◇ ◇ ◇ ◇ ◇

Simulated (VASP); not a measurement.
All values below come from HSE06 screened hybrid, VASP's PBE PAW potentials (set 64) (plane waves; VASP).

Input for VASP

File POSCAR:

◇ ◇ ◇ ◇ ◇

# Activity
Return each entry from above without altering a single character.

# Written solution
Simulated (VASP); not a measurement.
All values below come from HSE06 screened hybrid, VASP's PBE PAW potentials (set 64) (plane waves; VASP).

Input for VASP

File POSCAR:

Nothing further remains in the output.